Task item: Set down the lines of the data exactly, starting at the first and stopping after the line containing "## 1. The cell of the first run".

Listed entries:
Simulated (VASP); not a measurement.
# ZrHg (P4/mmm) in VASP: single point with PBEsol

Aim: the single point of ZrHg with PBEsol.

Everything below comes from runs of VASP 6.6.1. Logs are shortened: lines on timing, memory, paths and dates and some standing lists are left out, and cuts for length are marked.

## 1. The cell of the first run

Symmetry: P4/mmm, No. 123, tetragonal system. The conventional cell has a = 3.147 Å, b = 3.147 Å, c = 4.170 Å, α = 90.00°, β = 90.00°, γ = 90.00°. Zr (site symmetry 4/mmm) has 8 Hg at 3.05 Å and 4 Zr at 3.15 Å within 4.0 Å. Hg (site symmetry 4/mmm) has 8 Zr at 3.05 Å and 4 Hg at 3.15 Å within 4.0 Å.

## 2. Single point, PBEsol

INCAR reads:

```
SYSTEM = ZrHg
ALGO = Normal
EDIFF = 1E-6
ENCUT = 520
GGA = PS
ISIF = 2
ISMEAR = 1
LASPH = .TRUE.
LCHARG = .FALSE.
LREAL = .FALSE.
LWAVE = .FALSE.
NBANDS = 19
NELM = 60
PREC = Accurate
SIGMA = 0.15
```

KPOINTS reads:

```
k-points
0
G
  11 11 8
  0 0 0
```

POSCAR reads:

Answer section:
Simulated (VASP); not a measurement.
# ZrHg (P4/mmm) in VASP: single point with PBEsol

Aim: the single point of ZrHg with PBEsol.

Everything below comes from runs of VASP 6.6.1. Logs are shortened: lines on timing, memory, paths and dates and some standing lists are left out, and cuts for length are marked.

## 1. The cell of the first run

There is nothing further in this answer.